**Assignment:**
Set out the listing word for word. End with the line that contains "Potentials or basis: VASP".

---- Dataset

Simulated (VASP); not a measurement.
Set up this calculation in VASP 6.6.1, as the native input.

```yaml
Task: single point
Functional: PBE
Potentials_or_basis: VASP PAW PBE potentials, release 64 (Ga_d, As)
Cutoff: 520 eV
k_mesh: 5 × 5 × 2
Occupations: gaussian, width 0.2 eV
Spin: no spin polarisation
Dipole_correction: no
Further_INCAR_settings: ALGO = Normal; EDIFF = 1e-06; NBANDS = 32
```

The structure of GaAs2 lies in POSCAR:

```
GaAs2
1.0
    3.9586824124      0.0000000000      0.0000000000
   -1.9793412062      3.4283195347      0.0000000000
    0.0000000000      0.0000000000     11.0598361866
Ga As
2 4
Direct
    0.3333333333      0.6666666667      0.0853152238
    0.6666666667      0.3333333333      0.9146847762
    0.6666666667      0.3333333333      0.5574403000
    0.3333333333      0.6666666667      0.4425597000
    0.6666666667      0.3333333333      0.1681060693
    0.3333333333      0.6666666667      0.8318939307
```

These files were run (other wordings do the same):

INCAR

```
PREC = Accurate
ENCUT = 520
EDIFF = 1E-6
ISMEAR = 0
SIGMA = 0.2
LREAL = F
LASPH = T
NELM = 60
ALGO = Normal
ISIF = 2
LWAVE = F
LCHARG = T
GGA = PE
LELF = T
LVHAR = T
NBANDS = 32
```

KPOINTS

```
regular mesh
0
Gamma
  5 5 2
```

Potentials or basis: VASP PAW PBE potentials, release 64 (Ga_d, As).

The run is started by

--------

**Task result:**
Simulated (VASP); not a measurement.
Set up this calculation in VASP 6.6.1, as the native input.

```yaml
Task: single point
Functional: PBE
Potentials_or_basis: VASP PAW PBE potentials, release 64 (Ga_d, As)
Cutoff: 520 eV
k_mesh: 5 × 5 × 2
Occupations: gaussian, width 0.2 eV
Spin: no spin polarisation
Dipole_correction: no
Further_INCAR_settings: ALGO = Normal; EDIFF = 1e-06; NBANDS = 32
```

The structure of GaAs2 lies in POSCAR:

```
GaAs2
1.0
    3.9586824124      0.0000000000      0.0000000000
   -1.9793412062      3.4283195347      0.0000000000
    0.0000000000      0.0000000000     11.0598361866
Ga As
2 4
Direct
    0.3333333333      0.6666666667      0.0853152238
    0.6666666667      0.3333333333      0.9146847762
    0.6666666667      0.3333333333      0.5574403000
    0.3333333333      0.6666666667      0.4425597000
    0.6666666667      0.3333333333      0.1681060693
    0.3333333333      0.6666666667      0.8318939307
```

These files were run (other wordings do the same):

INCAR

```
PREC = Accurate
ENCUT = 520
EDIFF = 1E-6
ISMEAR = 0
SIGMA = 0.2
LREAL = F
LASPH = T
NELM = 60
ALGO = Normal
ISIF = 2
LWAVE = F
LCHARG = T
GGA = PE
LELF = T
LVHAR = T
NBANDS = 32
```

KPOINTS

```
regular mesh
0
Gamma
  5 5 2
```

Potentials or basis: VASP PAW PBE potentials, release 64 (Ga_d, As).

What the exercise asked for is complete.